- [Exercise]: The line containing "Least squares on" marks the end, so write out exactly every line from the top of the entries below through that one.

[Provided material Boundary: Start]

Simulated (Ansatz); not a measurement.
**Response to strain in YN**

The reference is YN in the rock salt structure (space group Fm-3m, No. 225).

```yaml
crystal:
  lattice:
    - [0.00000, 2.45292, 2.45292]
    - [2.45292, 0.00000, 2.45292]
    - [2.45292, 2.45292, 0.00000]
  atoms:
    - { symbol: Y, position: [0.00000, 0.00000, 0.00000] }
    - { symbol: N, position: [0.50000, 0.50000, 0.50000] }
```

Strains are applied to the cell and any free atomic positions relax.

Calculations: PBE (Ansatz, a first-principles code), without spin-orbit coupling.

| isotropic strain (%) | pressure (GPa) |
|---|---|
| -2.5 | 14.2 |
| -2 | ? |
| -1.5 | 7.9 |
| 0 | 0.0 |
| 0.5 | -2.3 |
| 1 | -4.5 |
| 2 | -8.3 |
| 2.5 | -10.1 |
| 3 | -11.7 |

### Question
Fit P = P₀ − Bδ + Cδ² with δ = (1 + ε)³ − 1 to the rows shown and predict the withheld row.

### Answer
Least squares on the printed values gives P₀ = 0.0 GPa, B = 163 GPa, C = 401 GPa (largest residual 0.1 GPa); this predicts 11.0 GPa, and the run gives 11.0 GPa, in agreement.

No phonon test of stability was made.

[Provided material Boundary: End]

- [Answer box]:
Simulated (Ansatz); not a measurement.
**Response to strain in YN**

The reference is YN in the rock salt structure (space group Fm-3m, No. 225).

```yaml
crystal:
  lattice:
    - [0.00000, 2.45292, 2.45292]
    - [2.45292, 0.00000, 2.45292]
    - [2.45292, 2.45292, 0.00000]
  atoms:
    - { symbol: Y, position: [0.00000, 0.00000, 0.00000] }
    - { symbol: N, position: [0.50000, 0.50000, 0.50000] }
```

Strains are applied to the cell and any free atomic positions relax.

Calculations: PBE (Ansatz, a first-principles code), without spin-orbit coupling.

| isotropic strain (%) | pressure (GPa) |
|---|---|
| -2.5 | 14.2 |
| -2 | ? |
| -1.5 | 7.9 |
| 0 | 0.0 |
| 0.5 | -2.3 |
| 1 | -4.5 |
| 2 | -8.3 |
| 2.5 | -10.1 |
| 3 | -11.7 |

### Question
Fit P = P₀ − Bδ + Cδ² with δ = (1 + ε)³ − 1 to the rows shown and predict the withheld row.

### Answer
Least squares on the printed values gives P₀ = 0.0 GPa, B = 163 GPa, C = 401 GPa (largest residual 0.1 GPa); this predicts 11.0 GPa, and the run gives 11.0 GPa, in agreement.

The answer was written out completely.